**Requirement:**
Transcribe the records that follow, preserving every word.

------------

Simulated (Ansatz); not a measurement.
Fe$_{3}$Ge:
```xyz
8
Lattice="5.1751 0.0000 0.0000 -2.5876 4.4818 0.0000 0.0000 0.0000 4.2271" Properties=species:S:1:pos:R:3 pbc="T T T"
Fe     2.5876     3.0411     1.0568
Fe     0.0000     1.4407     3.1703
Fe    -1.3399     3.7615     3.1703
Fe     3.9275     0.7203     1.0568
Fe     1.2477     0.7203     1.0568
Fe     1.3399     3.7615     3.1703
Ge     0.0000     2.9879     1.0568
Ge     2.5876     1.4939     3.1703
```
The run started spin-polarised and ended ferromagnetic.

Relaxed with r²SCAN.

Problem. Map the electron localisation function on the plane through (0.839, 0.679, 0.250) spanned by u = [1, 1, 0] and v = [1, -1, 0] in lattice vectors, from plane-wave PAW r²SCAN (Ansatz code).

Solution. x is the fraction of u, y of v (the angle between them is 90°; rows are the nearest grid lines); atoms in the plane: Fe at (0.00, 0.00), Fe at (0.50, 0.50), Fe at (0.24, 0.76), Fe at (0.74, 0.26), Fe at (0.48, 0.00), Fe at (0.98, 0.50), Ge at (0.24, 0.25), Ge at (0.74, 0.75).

------------

**Your response:**
Simulated (Ansatz); not a measurement.
Fe$_{3}$Ge:
```xyz
8
Lattice="5.1751 0.0000 0.0000 -2.5876 4.4818 0.0000 0.0000 0.0000 4.2271" Properties=species:S:1:pos:R:3 pbc="T T T"
Fe     2.5876     3.0411     1.0568
Fe     0.0000     1.4407     3.1703
Fe    -1.3399     3.7615     3.1703
Fe     3.9275     0.7203     1.0568
Fe     1.2477     0.7203     1.0568
Fe     1.3399     3.7615     3.1703
Ge     0.0000     2.9879     1.0568
Ge     2.5876     1.4939     3.1703
```
The run started spin-polarised and ended ferromagnetic.

Relaxed with r²SCAN.

Problem. Map the electron localisation function on the plane through (0.839, 0.679, 0.250) spanned by u = [1, 1, 0] and v = [1, -1, 0] in lattice vectors, from plane-wave PAW r²SCAN (Ansatz code).

Solution. x is the fraction of u, y of v (the angle between them is 90°; rows are the nearest grid lines); atoms in the plane: Fe at (0.00, 0.00), Fe at (0.50, 0.50), Fe at (0.24, 0.76), Fe at (0.74, 0.26), Fe at (0.48, 0.00), Fe at (0.98, 0.50), Ge at (0.24, 0.25), Ge at (0.74, 0.75).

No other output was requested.